Action item »
Could you write out every entry exactly as it stands?

** Given information follows **

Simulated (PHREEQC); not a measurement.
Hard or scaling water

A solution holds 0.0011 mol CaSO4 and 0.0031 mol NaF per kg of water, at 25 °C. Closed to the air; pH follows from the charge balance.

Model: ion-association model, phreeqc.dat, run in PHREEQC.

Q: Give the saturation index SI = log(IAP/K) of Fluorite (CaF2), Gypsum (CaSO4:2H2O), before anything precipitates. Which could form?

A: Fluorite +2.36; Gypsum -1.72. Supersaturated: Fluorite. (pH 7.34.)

** End of Given information **

Expected answer »
Simulated (PHREEQC); not a measurement.
Hard or scaling water

A solution holds 0.0011 mol CaSO4 and 0.0031 mol NaF per kg of water, at 25 °C. Closed to the air; pH follows from the charge balance.

Model: ion-association model, phreeqc.dat, run in PHREEQC.

Q: Give the saturation index SI = log(IAP/K) of Fluorite (CaF2), Gypsum (CaSO4:2H2O), before anything precipitates. Which could form?

A: Fluorite +2.36; Gypsum -1.72. Supersaturated: Fluorite. (pH 7.34.)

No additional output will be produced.